**DATASET EXTRACT:**
##############################
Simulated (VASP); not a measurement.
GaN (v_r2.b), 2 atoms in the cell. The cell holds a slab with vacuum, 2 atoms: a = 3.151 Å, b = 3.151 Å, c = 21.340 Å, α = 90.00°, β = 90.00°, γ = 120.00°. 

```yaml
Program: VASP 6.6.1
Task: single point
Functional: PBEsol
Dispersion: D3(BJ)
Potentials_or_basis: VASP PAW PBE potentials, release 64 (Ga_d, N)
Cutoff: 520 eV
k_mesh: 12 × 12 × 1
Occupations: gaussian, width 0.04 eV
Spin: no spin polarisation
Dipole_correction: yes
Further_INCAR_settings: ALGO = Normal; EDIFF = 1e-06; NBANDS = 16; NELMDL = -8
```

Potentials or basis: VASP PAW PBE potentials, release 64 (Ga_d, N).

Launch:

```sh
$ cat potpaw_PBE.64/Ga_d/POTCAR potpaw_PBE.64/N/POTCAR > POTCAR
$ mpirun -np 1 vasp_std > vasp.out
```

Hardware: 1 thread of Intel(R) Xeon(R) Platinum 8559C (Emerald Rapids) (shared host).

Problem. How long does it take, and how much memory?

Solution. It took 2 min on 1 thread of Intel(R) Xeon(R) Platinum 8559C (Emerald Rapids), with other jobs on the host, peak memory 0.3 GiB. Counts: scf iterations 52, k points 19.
##############################

**WORK INSTRUCTION:** The whole listing above, line by line, is to be retyped exactly.

**TASK RESULT:**
Simulated (VASP); not a measurement.
GaN (v_r2.b), 2 atoms in the cell. The cell holds a slab with vacuum, 2 atoms: a = 3.151 Å, b = 3.151 Å, c = 21.340 Å, α = 90.00°, β = 90.00°, γ = 120.00°. 

```yaml
Program: VASP 6.6.1
Task: single point
Functional: PBEsol
Dispersion: D3(BJ)
Potentials_or_basis: VASP PAW PBE potentials, release 64 (Ga_d, N)
Cutoff: 520 eV
k_mesh: 12 × 12 × 1
Occupations: gaussian, width 0.04 eV
Spin: no spin polarisation
Dipole_correction: yes
Further_INCAR_settings: ALGO = Normal; EDIFF = 1e-06; NBANDS = 16; NELMDL = -8
```

Potentials or basis: VASP PAW PBE potentials, release 64 (Ga_d, N).

Launch:

```sh
$ cat potpaw_PBE.64/Ga_d/POTCAR potpaw_PBE.64/N/POTCAR > POTCAR
$ mpirun -np 1 vasp_std > vasp.out
```

Hardware: 1 thread of Intel(R) Xeon(R) Platinum 8559C (Emerald Rapids) (shared host).

Problem. How long does it take, and how much memory?

Solution. It took 2 min on 1 thread of Intel(R) Xeon(R) Platinum 8559C (Emerald Rapids), with other jobs on the host, peak memory 0.3 GiB. Counts: scf iterations 52, k points 19.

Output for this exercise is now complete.